*Work task*:
Word for word, transcribe all the entries shown below.

BEGIN

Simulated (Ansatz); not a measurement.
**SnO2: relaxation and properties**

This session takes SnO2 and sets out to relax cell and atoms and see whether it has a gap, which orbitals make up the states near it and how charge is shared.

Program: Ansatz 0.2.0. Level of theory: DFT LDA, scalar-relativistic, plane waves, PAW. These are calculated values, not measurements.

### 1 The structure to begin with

END

*Task answer*:
Simulated (Ansatz); not a measurement.
**SnO2: relaxation and properties**

This session takes SnO2 and sets out to relax cell and atoms and see whether it has a gap, which orbitals make up the states near it and how charge is shared.

Program: Ansatz 0.2.0. Level of theory: DFT LDA, scalar-relativistic, plane waves, PAW. These are calculated values, not measurements.

### 1 The structure to begin with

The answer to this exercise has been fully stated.